[Start of section]

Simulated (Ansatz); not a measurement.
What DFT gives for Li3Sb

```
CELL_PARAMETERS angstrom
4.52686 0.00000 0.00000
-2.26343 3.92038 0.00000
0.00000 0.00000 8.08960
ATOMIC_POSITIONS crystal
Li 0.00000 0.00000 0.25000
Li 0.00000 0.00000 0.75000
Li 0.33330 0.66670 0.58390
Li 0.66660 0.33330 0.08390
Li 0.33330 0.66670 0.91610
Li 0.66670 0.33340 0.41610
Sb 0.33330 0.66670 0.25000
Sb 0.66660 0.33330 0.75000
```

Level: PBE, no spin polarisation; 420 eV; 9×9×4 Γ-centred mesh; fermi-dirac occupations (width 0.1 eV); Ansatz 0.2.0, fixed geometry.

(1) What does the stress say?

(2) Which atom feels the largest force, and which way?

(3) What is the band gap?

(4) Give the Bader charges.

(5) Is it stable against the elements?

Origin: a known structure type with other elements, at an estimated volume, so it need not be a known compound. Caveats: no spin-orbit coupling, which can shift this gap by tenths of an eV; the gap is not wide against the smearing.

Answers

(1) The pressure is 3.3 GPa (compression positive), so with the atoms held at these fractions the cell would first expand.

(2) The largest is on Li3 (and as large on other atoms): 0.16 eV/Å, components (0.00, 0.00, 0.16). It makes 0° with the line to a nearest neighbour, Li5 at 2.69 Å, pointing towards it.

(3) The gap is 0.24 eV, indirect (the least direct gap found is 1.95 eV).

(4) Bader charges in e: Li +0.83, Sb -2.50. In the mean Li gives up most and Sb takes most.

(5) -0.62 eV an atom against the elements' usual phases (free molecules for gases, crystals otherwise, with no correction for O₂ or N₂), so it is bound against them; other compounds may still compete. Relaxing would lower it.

[End of section]

§ **Task item**
Taking the lines above, repeat exactly those from the line that contains "Origin: a known" through the line that contains "(4) Bader charges", and both of those lines as well. Include nothing else.

§ **Answer area**
Origin: a known structure type with other elements, at an estimated volume, so it need not be a known compound. Caveats: no spin-orbit coupling, which can shift this gap by tenths of an eV; the gap is not wide against the smearing.

Answers

(1) The pressure is 3.3 GPa (compression positive), so with the atoms held at these fractions the cell would first expand.

(2) The largest is on Li3 (and as large on other atoms): 0.16 eV/Å, components (0.00, 0.00, 0.16). It makes 0° with the line to a nearest neighbour, Li5 at 2.69 Å, pointing towards it.

(3) The gap is 0.24 eV, indirect (the least direct gap found is 1.95 eV).

(4) Bader charges in e: Li +0.83, Sb -2.50. In the mean Li gives up most and Sb takes most.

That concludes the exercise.